Work item -
From the records below, print exactly the lines starting at the one containing "Wall time 54" and ending at the one containing "Item | Value |", ends included, and nothing else.

Listed records -
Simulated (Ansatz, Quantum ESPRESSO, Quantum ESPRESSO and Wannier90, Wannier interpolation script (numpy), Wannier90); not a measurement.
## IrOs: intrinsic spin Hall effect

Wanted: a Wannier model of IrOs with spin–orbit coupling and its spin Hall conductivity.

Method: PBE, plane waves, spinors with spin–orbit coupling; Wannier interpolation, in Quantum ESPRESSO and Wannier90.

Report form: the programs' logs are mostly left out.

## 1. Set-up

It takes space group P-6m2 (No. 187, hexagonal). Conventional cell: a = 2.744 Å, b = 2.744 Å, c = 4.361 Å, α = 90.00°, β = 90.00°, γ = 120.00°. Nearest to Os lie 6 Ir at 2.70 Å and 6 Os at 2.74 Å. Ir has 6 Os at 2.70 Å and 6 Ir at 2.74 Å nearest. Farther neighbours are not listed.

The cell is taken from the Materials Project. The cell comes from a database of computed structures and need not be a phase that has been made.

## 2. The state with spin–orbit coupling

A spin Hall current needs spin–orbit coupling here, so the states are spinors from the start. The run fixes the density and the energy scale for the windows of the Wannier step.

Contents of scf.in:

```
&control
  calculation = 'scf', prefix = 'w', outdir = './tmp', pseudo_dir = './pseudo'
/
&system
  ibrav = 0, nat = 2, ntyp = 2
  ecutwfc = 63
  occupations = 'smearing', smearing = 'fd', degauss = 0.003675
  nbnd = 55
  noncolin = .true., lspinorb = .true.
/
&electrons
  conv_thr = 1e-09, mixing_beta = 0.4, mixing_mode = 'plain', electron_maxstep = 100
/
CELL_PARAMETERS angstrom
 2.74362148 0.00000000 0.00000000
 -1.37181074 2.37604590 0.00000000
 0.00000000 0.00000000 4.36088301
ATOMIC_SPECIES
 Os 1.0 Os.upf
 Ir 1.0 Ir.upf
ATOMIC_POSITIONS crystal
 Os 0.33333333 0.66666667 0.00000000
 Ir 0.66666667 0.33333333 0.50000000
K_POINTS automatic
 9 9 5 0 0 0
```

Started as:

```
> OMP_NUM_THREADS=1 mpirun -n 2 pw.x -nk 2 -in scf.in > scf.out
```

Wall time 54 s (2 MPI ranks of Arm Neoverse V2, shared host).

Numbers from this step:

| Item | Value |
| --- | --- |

Task output -
Wall time 54 s (2 MPI ranks of Arm Neoverse V2, shared host).

Numbers from this step:

| Item | Value |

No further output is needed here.